*** Opening LISTED RECORDS ***

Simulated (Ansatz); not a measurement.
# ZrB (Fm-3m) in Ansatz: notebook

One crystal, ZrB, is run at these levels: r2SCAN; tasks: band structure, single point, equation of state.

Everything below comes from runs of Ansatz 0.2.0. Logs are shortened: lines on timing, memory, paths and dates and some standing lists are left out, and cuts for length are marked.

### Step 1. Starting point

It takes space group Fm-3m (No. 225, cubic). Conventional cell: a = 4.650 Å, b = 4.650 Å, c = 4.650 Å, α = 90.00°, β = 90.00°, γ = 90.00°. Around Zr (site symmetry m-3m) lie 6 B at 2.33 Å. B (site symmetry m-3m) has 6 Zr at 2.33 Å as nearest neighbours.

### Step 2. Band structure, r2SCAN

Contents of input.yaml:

*** Closing LISTED RECORDS ***

Your job is to write out the data exactly as it stands.

Simulated (Ansatz); not a measurement.
# ZrB (Fm-3m) in Ansatz: notebook

One crystal, ZrB, is run at these levels: r2SCAN; tasks: band structure, single point, equation of state.

Everything below comes from runs of Ansatz 0.2.0. Logs are shortened: lines on timing, memory, paths and dates and some standing lists are left out, and cuts for length are marked.

### Step 1. Starting point

It takes space group Fm-3m (No. 225, cubic). Conventional cell: a = 4.650 Å, b = 4.650 Å, c = 4.650 Å, α = 90.00°, β = 90.00°, γ = 90.00°. Around Zr (site symmetry m-3m) lie 6 B at 2.33 Å. B (site symmetry m-3m) has 6 Zr at 2.33 Å as nearest neighbours.

### Step 2. Band structure, r2SCAN

Contents of input.yaml:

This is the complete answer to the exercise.